Segment Start: Study material

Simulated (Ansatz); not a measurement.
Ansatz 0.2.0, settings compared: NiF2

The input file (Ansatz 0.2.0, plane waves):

Segment End: Study material

→ Brief
Output every record above exactly as it appears.

→ Answer section
Simulated (Ansatz); not a measurement.
Ansatz 0.2.0, settings compared: NiF2

The input file (Ansatz 0.2.0, plane waves):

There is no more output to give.